### REQUIRED ACTION
Print, exactly as they appear in the listing below, the lines from the line with "This step: GPAW" to the line with "- gap: 7.326 eV", with both end lines kept.

### SUPPLIED RECORDS
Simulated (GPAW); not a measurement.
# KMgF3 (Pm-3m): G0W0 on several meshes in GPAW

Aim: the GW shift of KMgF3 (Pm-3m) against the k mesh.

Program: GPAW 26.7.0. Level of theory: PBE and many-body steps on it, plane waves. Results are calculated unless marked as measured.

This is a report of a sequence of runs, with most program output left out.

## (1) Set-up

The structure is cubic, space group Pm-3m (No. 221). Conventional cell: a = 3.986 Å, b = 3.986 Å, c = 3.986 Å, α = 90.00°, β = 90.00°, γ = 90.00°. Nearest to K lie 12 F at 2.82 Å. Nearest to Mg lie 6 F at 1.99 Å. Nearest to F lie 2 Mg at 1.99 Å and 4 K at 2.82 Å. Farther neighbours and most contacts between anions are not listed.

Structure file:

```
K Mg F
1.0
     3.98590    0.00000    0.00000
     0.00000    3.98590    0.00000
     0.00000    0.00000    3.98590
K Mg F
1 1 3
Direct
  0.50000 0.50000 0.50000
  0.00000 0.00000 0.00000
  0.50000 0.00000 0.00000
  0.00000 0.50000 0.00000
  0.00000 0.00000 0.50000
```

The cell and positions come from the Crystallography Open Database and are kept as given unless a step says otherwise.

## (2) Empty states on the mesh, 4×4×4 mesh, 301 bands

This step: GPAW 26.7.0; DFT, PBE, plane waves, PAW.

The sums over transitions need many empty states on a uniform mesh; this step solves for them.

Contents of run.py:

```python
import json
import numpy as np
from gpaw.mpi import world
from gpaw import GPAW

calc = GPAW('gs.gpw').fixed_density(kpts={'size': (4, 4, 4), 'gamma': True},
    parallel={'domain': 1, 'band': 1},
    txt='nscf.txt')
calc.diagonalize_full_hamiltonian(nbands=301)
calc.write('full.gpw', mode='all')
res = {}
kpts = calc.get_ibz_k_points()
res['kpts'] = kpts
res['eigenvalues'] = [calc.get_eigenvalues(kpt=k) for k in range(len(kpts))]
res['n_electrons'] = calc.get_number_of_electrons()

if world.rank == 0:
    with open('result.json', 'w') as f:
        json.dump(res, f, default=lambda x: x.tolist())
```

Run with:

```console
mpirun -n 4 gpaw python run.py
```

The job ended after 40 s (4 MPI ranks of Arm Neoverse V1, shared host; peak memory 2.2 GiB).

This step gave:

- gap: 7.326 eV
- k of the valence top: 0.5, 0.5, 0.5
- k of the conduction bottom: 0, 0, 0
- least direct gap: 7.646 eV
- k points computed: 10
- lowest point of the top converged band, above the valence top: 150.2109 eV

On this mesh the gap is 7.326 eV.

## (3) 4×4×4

### EXERCISE OUTPUT
This step: GPAW 26.7.0; DFT, PBE, plane waves, PAW.

The sums over transitions need many empty states on a uniform mesh; this step solves for them.

Contents of run.py:

```python
import json
import numpy as np
from gpaw.mpi import world
from gpaw import GPAW

calc = GPAW('gs.gpw').fixed_density(kpts={'size': (4, 4, 4), 'gamma': True},
    parallel={'domain': 1, 'band': 1},
    txt='nscf.txt')
calc.diagonalize_full_hamiltonian(nbands=301)
calc.write('full.gpw', mode='all')
res = {}
kpts = calc.get_ibz_k_points()
res['kpts'] = kpts
res['eigenvalues'] = [calc.get_eigenvalues(kpt=k) for k in range(len(kpts))]
res['n_electrons'] = calc.get_number_of_electrons()

if world.rank == 0:
    with open('result.json', 'w') as f:
        json.dump(res, f, default=lambda x: x.tolist())
```

Run with:

```console
mpirun -n 4 gpaw python run.py
```

The job ended after 40 s (4 MPI ranks of Arm Neoverse V1, shared host; peak memory 2.2 GiB).

This step gave:

- gap: 7.326 eV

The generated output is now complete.